* Task item *
The first line of the entries through the line bearing "Cutoff: 600 eV": copy these lines exactly and return nothing else.

* Entries supplied *
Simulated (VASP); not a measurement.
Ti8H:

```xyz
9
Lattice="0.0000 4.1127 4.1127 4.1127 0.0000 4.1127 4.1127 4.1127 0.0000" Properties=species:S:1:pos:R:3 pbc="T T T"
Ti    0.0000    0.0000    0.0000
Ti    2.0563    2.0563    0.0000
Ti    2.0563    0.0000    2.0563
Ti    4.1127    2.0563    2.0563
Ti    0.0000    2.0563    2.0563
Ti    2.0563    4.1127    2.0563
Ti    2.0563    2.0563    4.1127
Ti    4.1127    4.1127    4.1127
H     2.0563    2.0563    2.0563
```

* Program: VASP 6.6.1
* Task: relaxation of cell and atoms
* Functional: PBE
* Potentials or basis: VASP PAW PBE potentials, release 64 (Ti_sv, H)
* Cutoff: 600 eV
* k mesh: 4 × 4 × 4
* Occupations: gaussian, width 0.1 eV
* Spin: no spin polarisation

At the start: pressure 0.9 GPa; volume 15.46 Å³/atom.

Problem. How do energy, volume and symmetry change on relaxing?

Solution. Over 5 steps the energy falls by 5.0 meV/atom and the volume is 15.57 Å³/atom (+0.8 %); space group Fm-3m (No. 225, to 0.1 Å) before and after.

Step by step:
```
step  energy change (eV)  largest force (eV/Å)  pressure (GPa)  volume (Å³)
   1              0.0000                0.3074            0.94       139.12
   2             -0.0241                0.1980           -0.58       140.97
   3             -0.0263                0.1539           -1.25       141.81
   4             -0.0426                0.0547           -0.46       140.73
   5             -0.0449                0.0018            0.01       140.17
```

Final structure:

* Exercise output *
Simulated (VASP); not a measurement.
Ti8H:

```xyz
9
Lattice="0.0000 4.1127 4.1127 4.1127 0.0000 4.1127 4.1127 4.1127 0.0000" Properties=species:S:1:pos:R:3 pbc="T T T"
Ti    0.0000    0.0000    0.0000
Ti    2.0563    2.0563    0.0000
Ti    2.0563    0.0000    2.0563
Ti    4.1127    2.0563    2.0563
Ti    0.0000    2.0563    2.0563
Ti    2.0563    4.1127    2.0563
Ti    2.0563    2.0563    4.1127
Ti    4.1127    4.1127    4.1127
H     2.0563    2.0563    2.0563
```

* Program: VASP 6.6.1
* Task: relaxation of cell and atoms
* Functional: PBE
* Potentials or basis: VASP PAW PBE potentials, release 64 (Ti_sv, H)
* Cutoff: 600 eV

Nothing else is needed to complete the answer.